Dataset excerpts section start

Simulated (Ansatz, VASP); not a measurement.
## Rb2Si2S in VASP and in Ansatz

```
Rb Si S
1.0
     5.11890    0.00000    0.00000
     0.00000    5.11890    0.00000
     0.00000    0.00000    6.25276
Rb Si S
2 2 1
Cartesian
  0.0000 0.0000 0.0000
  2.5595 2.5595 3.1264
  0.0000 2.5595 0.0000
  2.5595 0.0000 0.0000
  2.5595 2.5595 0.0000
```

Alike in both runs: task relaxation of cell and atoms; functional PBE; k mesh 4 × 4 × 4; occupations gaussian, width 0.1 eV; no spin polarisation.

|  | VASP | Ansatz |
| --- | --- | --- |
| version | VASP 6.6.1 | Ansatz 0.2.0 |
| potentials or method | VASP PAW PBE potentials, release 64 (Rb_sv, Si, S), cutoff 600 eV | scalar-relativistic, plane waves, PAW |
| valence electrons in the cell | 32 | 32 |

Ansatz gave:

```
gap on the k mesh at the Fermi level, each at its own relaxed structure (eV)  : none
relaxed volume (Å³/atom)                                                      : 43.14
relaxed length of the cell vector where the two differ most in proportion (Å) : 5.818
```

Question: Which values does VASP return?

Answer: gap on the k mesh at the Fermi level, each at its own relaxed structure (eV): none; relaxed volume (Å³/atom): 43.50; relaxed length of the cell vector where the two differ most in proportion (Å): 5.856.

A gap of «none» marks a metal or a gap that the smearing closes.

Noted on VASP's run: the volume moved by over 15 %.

Dataset excerpts section end

• _Work item_
Please give back all of the material above exactly as it was written.

• _Exercise output_
Simulated (Ansatz, VASP); not a measurement.
## Rb2Si2S in VASP and in Ansatz

```
Rb Si S
1.0
     5.11890    0.00000    0.00000
     0.00000    5.11890    0.00000
     0.00000    0.00000    6.25276
Rb Si S
2 2 1
Cartesian
  0.0000 0.0000 0.0000
  2.5595 2.5595 3.1264
  0.0000 2.5595 0.0000
  2.5595 0.0000 0.0000
  2.5595 2.5595 0.0000
```

Alike in both runs: task relaxation of cell and atoms; functional PBE; k mesh 4 × 4 × 4; occupations gaussian, width 0.1 eV; no spin polarisation.

|  | VASP | Ansatz |
| --- | --- | --- |
| version | VASP 6.6.1 | Ansatz 0.2.0 |
| potentials or method | VASP PAW PBE potentials, release 64 (Rb_sv, Si, S), cutoff 600 eV | scalar-relativistic, plane waves, PAW |
| valence electrons in the cell | 32 | 32 |

Ansatz gave:

```
gap on the k mesh at the Fermi level, each at its own relaxed structure (eV)  : none
relaxed volume (Å³/atom)                                                      : 43.14
relaxed length of the cell vector where the two differ most in proportion (Å) : 5.818
```

Question: Which values does VASP return?

Answer: gap on the k mesh at the Fermi level, each at its own relaxed structure (eV): none; relaxed volume (Å³/atom): 43.50; relaxed length of the cell vector where the two differ most in proportion (Å): 5.856.

A gap of «none» marks a metal or a gap that the smearing closes.

Noted on VASP's run: the volume moved by over 15 %.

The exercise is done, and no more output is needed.